Work request: Lines from the top of the entries down to the line with "## The 1T-NiTe2 bilayer (AA) under a gate" must be set down exactly as they stand, with both ends retained.

#### Given data ####
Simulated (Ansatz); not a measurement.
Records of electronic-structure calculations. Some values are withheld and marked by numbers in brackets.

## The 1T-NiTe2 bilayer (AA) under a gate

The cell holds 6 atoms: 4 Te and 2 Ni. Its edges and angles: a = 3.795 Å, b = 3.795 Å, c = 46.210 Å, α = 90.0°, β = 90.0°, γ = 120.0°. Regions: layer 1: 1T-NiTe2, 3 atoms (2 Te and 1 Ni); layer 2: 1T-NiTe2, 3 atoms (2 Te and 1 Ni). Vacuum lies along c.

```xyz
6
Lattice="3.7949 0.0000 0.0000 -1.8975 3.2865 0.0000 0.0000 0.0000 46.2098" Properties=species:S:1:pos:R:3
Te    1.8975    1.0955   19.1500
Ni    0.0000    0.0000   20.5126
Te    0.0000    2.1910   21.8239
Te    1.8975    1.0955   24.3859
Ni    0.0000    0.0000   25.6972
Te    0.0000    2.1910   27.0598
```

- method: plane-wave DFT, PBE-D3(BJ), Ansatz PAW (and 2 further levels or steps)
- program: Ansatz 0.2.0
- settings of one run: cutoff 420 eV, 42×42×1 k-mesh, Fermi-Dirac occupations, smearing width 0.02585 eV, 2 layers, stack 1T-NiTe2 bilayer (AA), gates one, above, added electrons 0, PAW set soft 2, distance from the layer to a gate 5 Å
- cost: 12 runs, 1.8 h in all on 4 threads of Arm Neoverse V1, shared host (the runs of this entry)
####

Exercise answer:
Simulated (Ansatz); not a measurement.
Records of electronic-structure calculations. Some values are withheld and marked by numbers in brackets.

## The 1T-NiTe2 bilayer (AA) under a gate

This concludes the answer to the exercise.